## Work instruction
From the first line onward, reproduce the records exactly; the final line to include is the one holding "First run: DFT, PBE, PAW".

## Given data
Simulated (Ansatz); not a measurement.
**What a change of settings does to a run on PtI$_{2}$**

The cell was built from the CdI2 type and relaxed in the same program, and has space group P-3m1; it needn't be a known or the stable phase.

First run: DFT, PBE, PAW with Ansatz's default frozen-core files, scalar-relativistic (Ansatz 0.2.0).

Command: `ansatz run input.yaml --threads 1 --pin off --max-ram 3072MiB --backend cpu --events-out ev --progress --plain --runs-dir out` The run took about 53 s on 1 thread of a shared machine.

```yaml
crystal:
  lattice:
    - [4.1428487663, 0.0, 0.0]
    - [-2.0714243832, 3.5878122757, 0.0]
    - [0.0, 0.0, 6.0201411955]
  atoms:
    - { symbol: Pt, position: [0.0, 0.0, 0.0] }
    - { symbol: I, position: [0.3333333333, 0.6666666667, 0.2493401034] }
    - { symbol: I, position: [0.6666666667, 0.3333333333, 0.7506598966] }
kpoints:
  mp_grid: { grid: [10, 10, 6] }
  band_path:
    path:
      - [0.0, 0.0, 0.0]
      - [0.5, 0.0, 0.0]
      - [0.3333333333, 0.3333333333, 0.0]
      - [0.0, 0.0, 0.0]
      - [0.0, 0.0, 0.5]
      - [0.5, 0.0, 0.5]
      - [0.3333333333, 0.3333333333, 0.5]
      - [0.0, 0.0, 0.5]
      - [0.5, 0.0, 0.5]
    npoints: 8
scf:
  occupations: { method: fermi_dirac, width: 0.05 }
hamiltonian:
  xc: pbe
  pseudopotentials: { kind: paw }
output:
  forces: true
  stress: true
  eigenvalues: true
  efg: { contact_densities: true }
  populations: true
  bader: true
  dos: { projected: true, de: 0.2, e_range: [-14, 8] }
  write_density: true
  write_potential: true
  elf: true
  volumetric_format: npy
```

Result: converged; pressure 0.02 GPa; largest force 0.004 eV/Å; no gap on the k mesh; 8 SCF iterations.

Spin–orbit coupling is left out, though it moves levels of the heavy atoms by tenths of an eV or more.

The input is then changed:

## Exercise answer
Simulated (Ansatz); not a measurement.
**What a change of settings does to a run on PtI$_{2}$**

The cell was built from the CdI2 type and relaxed in the same program, and has space group P-3m1; it needn't be a known or the stable phase.

First run: DFT, PBE, PAW with Ansatz's default frozen-core files, scalar-relativistic (Ansatz 0.2.0).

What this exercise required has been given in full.